DATASET RECORDS
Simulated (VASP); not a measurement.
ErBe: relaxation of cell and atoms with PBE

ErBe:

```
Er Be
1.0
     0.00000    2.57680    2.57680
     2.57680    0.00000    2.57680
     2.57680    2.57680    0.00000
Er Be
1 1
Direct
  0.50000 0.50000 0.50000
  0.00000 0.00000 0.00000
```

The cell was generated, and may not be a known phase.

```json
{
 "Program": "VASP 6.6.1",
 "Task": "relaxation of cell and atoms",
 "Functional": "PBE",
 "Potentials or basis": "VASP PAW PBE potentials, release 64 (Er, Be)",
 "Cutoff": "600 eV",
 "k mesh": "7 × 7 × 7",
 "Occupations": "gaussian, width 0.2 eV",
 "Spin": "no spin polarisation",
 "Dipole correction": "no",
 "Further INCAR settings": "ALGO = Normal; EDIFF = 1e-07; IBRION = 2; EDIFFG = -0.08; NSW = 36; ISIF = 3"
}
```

ASSIGNED TASK
Your answer should be the full set of records, printed exactly.

TASK SOLUTION
Simulated (VASP); not a measurement.
ErBe: relaxation of cell and atoms with PBE

ErBe:

```
Er Be
1.0
     0.00000    2.57680    2.57680
     2.57680    0.00000    2.57680
     2.57680    2.57680    0.00000
Er Be
1 1
Direct
  0.50000 0.50000 0.50000
  0.00000 0.00000 0.00000
```

The cell was generated, and may not be a known phase.

```json
{
 "Program": "VASP 6.6.1",
 "Task": "relaxation of cell and atoms",
 "Functional": "PBE",
 "Potentials or basis": "VASP PAW PBE potentials, release 64 (Er, Be)",
 "Cutoff": "600 eV",
 "k mesh": "7 × 7 × 7",
 "Occupations": "gaussian, width 0.2 eV",
 "Spin": "no spin polarisation",
 "Dipole correction": "no",
 "Further INCAR settings": "ALGO = Normal; EDIFF = 1e-07; IBRION = 2; EDIFFG = -0.08; NSW = 36; ISIF = 3"
}
```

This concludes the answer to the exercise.